§ **Requirement**
Make an exact copy of every record that follows.

§ **Raw data**
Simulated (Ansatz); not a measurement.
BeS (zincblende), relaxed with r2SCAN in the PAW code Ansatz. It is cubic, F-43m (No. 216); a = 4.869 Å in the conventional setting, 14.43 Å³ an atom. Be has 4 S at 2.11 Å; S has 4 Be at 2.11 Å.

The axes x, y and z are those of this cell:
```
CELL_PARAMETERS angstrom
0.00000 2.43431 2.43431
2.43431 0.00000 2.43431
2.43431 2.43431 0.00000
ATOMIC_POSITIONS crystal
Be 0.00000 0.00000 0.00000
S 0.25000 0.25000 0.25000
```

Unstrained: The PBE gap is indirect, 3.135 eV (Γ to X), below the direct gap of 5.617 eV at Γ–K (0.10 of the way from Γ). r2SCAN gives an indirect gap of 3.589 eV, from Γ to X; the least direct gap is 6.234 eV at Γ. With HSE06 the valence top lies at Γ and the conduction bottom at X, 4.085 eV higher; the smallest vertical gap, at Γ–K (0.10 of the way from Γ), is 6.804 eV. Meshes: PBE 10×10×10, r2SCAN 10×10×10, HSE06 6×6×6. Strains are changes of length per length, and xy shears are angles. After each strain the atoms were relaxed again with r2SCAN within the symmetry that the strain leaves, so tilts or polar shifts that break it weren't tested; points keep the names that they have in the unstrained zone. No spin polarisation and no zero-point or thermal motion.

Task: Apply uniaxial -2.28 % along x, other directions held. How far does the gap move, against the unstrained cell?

§ **Solution**
Simulated (Ansatz); not a measurement.
BeS (zincblende), relaxed with r2SCAN in the PAW code Ansatz. It is cubic, F-43m (No. 216); a = 4.869 Å in the conventional setting, 14.43 Å³ an atom. Be has 4 S at 2.11 Å; S has 4 Be at 2.11 Å.

The axes x, y and z are those of this cell:
```
CELL_PARAMETERS angstrom
0.00000 2.43431 2.43431
2.43431 0.00000 2.43431
2.43431 2.43431 0.00000
ATOMIC_POSITIONS crystal
Be 0.00000 0.00000 0.00000
S 0.25000 0.25000 0.25000
```

Unstrained: The PBE gap is indirect, 3.135 eV (Γ to X), below the direct gap of 5.617 eV at Γ–K (0.10 of the way from Γ). r2SCAN gives an indirect gap of 3.589 eV, from Γ to X; the least direct gap is 6.234 eV at Γ. With HSE06 the valence top lies at Γ and the conduction bottom at X, 4.085 eV higher; the smallest vertical gap, at Γ–K (0.10 of the way from Γ), is 6.804 eV. Meshes: PBE 10×10×10, r2SCAN 10×10×10, HSE06 6×6×6. Strains are changes of length per length, and xy shears are angles. After each strain the atoms were relaxed again with r2SCAN within the symmetry that the strain leaves, so tilts or polar shifts that break it weren't tested; points keep the names that they have in the unstrained zone. No spin polarisation and no zero-point or thermal motion.

Task: Apply uniaxial -2.28 % along x, other directions held. How far does the gap move, against the unstrained cell?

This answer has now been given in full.